## Requirement
Up to and including the line with "Unless said otherwise, spin-orbit", restate the material below word for word, beginning with its first line.

** Raw data follows **

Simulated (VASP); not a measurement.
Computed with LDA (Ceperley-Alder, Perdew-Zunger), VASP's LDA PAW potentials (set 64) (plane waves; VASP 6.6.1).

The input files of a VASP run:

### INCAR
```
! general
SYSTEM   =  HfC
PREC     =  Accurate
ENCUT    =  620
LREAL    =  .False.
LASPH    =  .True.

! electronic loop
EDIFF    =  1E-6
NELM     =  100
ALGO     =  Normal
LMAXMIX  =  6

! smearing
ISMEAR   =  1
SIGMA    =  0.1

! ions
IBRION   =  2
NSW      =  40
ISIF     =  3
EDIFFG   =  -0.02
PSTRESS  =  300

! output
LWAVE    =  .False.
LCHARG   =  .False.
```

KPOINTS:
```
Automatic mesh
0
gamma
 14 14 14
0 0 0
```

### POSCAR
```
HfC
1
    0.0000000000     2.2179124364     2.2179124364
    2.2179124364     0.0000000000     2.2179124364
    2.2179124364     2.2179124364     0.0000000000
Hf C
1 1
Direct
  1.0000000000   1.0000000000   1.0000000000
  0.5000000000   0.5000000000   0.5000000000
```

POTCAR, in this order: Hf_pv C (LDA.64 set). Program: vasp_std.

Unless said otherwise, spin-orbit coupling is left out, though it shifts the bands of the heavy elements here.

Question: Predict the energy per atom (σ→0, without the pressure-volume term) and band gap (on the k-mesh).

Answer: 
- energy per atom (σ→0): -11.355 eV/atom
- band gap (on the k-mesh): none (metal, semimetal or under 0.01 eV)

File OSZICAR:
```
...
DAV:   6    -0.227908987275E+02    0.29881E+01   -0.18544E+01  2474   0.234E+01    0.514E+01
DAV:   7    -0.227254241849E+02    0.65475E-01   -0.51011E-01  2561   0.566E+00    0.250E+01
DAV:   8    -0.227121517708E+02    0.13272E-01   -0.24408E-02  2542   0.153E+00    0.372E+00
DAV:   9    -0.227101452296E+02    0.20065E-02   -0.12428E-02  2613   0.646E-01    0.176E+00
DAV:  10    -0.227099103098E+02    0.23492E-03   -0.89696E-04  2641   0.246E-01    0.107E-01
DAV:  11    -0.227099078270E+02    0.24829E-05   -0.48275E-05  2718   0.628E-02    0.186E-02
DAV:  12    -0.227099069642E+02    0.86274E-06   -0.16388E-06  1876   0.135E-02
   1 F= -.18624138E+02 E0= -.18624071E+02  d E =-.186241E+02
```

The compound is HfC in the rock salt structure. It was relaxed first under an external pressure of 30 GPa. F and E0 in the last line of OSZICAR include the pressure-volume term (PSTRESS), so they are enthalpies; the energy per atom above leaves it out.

** End of Raw data **

## Answer space
Simulated (VASP); not a measurement.
Computed with LDA (Ceperley-Alder, Perdew-Zunger), VASP's LDA PAW potentials (set 64) (plane waves; VASP 6.6.1).

The input files of a VASP run:

### INCAR
```
! general
SYSTEM   =  HfC
PREC     =  Accurate
ENCUT    =  620
LREAL    =  .False.
LASPH    =  .True.

! electronic loop
EDIFF    =  1E-6
NELM     =  100
ALGO     =  Normal
LMAXMIX  =  6

! smearing
ISMEAR   =  1
SIGMA    =  0.1

! ions
IBRION   =  2
NSW      =  40
ISIF     =  3
EDIFFG   =  -0.02
PSTRESS  =  300

! output
LWAVE    =  .False.
LCHARG   =  .False.
```

KPOINTS:
```
Automatic mesh
0
gamma
 14 14 14
0 0 0
```

### POSCAR
```
HfC
1
    0.0000000000     2.2179124364     2.2179124364
    2.2179124364     0.0000000000     2.2179124364
    2.2179124364     2.2179124364     0.0000000000
Hf C
1 1
Direct
  1.0000000000   1.0000000000   1.0000000000
  0.5000000000   0.5000000000   0.5000000000
```

POTCAR, in this order: Hf_pv C (LDA.64 set). Program: vasp_std.

Unless said otherwise, spin-orbit coupling is left out, though it shifts the bands of the heavy elements here.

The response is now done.